** Data records follows **

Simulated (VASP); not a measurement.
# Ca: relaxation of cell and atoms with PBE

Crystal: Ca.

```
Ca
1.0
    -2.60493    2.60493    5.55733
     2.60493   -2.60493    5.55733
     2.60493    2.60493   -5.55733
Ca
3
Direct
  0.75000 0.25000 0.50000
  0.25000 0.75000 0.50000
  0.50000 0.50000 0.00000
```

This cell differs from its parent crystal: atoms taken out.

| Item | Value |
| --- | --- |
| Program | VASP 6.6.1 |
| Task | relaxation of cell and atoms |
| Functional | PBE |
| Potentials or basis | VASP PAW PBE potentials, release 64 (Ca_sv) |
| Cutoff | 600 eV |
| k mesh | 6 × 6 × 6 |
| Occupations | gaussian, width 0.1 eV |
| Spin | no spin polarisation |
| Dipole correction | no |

** End of Data records **

Exercise =
Please set down each line of the records exactly as given.

Your solution =
Simulated (VASP); not a measurement.
# Ca: relaxation of cell and atoms with PBE

Crystal: Ca.

```
Ca
1.0
    -2.60493    2.60493    5.55733
     2.60493   -2.60493    5.55733
     2.60493    2.60493   -5.55733
Ca
3
Direct
  0.75000 0.25000 0.50000
  0.25000 0.75000 0.50000
  0.50000 0.50000 0.00000
```

This cell differs from its parent crystal: atoms taken out.

| Item | Value |
| --- | --- |
| Program | VASP 6.6.1 |
| Task | relaxation of cell and atoms |
| Functional | PBE |
| Potentials or basis | VASP PAW PBE potentials, release 64 (Ca_sv) |
| Cutoff | 600 eV |
| k mesh | 6 × 6 × 6 |
| Occupations | gaussian, width 0.1 eV |
| Spin | no spin polarisation |
| Dipole correction | no |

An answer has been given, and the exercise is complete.